· · · · · · ·

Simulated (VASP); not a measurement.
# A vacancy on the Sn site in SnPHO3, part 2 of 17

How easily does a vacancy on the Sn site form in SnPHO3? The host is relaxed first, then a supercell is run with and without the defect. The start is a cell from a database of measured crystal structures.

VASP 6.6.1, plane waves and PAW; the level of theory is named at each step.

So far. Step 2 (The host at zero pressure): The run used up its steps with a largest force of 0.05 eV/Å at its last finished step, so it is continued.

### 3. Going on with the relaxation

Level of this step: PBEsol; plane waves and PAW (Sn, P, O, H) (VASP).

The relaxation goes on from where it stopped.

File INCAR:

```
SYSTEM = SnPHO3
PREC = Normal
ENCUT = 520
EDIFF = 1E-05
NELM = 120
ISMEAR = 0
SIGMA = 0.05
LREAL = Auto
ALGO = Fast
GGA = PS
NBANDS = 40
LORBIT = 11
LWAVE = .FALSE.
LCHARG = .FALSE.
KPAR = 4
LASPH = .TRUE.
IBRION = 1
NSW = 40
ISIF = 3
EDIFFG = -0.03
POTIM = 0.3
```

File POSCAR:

· · · · · · ·

Assigned task
Only the lines above from the one with "How easily does" through the one with "VASP 6.6.1, plane" should be duplicated, character for character.

Your solution
How easily does a vacancy on the Sn site form in SnPHO3? The host is relaxed first, then a supercell is run with and without the defect. The start is a cell from a database of measured crystal structures.

VASP 6.6.1, plane waves and PAW; the level of theory is named at each step.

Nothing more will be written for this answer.